Material shown
- - -

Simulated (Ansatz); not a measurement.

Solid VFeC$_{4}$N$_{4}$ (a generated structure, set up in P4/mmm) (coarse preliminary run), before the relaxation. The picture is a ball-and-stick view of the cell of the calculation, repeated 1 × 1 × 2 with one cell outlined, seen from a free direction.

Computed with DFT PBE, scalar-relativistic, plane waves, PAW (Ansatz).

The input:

- - -

Work task
Above are the records; copy exactly the lines from the line with "a free direction." through the line with "Computed with DFT", both included.

Your solution
Solid VFeC$_{4}$N$_{4}$ (a generated structure, set up in P4/mmm) (coarse preliminary run), before the relaxation. The picture is a ball-and-stick view of the cell of the calculation, repeated 1 × 1 × 2 with one cell outlined, seen from a free direction.

Computed with DFT PBE, scalar-relativistic, plane waves, PAW (Ansatz).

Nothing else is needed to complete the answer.